** Source information follows **
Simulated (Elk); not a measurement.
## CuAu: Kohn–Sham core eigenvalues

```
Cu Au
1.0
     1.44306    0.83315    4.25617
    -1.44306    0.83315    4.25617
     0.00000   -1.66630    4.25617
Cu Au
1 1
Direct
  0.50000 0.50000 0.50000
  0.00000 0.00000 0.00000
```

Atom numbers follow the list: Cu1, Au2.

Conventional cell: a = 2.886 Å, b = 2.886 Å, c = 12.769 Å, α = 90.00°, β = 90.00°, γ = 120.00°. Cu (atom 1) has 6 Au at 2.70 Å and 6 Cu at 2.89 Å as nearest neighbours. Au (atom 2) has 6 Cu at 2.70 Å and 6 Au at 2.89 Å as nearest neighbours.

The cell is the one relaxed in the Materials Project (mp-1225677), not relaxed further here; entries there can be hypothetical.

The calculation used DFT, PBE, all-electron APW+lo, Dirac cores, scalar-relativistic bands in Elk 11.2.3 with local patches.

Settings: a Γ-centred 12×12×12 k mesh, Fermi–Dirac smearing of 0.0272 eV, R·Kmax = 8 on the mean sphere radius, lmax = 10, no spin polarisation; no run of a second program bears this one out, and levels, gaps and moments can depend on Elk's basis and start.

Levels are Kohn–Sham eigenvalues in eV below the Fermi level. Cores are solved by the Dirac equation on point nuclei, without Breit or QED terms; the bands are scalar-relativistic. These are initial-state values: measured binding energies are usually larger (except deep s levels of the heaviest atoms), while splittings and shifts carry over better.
** End of Source information **

**Task item**
Going down the listing above, begin printing at the line with "## CuAu: Kohn–Sham core eigenvalues" and finish with the line with "Settings: a Γ-centred", exactly as they appear.

**Answer area**
## CuAu: Kohn–Sham core eigenvalues

```
Cu Au
1.0
     1.44306    0.83315    4.25617
    -1.44306    0.83315    4.25617
     0.00000   -1.66630    4.25617
Cu Au
1 1
Direct
  0.50000 0.50000 0.50000
  0.00000 0.00000 0.00000
```

Atom numbers follow the list: Cu1, Au2.

Conventional cell: a = 2.886 Å, b = 2.886 Å, c = 12.769 Å, α = 90.00°, β = 90.00°, γ = 120.00°. Cu (atom 1) has 6 Au at 2.70 Å and 6 Cu at 2.89 Å as nearest neighbours. Au (atom 2) has 6 Cu at 2.70 Å and 6 Au at 2.89 Å as nearest neighbours.

The cell is the one relaxed in the Materials Project (mp-1225677), not relaxed further here; entries there can be hypothetical.

The calculation used DFT, PBE, all-electron APW+lo, Dirac cores, scalar-relativistic bands in Elk 11.2.3 with local patches.

Settings: a Γ-centred 12×12×12 k mesh, Fermi–Dirac smearing of 0.0272 eV, R·Kmax = 8 on the mean sphere radius, lmax = 10, no spin polarisation; no run of a second program bears this one out, and levels, gaps and moments can depend on Elk's basis and start.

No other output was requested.